== Brief ==
All of the data below is to be copied again without changes.

== Material shown ==
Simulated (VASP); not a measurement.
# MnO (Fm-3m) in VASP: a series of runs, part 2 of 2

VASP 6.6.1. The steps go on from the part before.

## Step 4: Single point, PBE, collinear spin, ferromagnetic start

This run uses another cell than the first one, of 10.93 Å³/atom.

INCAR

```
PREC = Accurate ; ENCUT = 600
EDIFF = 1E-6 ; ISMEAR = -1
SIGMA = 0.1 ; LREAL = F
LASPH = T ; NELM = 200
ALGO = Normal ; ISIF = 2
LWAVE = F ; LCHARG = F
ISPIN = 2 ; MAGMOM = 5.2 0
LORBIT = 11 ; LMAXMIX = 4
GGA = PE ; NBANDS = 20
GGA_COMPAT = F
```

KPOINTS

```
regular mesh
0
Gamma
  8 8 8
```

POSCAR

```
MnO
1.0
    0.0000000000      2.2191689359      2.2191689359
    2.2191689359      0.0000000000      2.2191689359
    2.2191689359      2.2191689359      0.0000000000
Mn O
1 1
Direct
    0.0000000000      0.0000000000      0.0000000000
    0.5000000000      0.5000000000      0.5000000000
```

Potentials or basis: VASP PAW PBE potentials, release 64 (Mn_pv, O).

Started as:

== Expected answer ==
Simulated (VASP); not a measurement.
# MnO (Fm-3m) in VASP: a series of runs, part 2 of 2

VASP 6.6.1. The steps go on from the part before.

## Step 4: Single point, PBE, collinear spin, ferromagnetic start

This run uses another cell than the first one, of 10.93 Å³/atom.

INCAR

```
PREC = Accurate ; ENCUT = 600
EDIFF = 1E-6 ; ISMEAR = -1
SIGMA = 0.1 ; LREAL = F
LASPH = T ; NELM = 200
ALGO = Normal ; ISIF = 2
LWAVE = F ; LCHARG = F
ISPIN = 2 ; MAGMOM = 5.2 0
LORBIT = 11 ; LMAXMIX = 4
GGA = PE ; NBANDS = 20
GGA_COMPAT = F
```

KPOINTS

```
regular mesh
0
Gamma
  8 8 8
```

POSCAR

```
MnO
1.0
    0.0000000000      2.2191689359      2.2191689359
    2.2191689359      0.0000000000      2.2191689359
    2.2191689359      2.2191689359      0.0000000000
Mn O
1 1
Direct
    0.0000000000      0.0000000000      0.0000000000
    0.5000000000      0.5000000000      0.5000000000
```

Potentials or basis: VASP PAW PBE potentials, release 64 (Mn_pv, O).

Started as:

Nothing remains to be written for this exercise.